# WORK TASK
From the entries that follow, reproduce exactly and only the lines from the line with "Answer: The surface" to the line with "Values along some", endpoints included.

# EXTRACTED INFORMATION
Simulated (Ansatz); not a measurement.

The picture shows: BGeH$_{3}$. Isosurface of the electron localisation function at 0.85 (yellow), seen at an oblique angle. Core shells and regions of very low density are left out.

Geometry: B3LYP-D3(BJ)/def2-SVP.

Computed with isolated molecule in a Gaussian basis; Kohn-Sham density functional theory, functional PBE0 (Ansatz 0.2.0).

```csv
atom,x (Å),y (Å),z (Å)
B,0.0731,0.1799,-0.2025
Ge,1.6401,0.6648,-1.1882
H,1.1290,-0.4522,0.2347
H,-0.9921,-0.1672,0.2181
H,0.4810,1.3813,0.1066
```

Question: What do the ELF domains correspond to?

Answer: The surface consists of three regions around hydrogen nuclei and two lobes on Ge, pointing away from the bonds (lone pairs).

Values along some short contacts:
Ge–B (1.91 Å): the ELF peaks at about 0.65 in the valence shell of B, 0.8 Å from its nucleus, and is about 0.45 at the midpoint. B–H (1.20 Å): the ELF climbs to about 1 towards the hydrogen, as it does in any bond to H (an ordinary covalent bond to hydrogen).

# PROBLEM SOLUTION
Answer: The surface consists of three regions around hydrogen nuclei and two lobes on Ge, pointing away from the bonds (lone pairs).

Values along some short contacts:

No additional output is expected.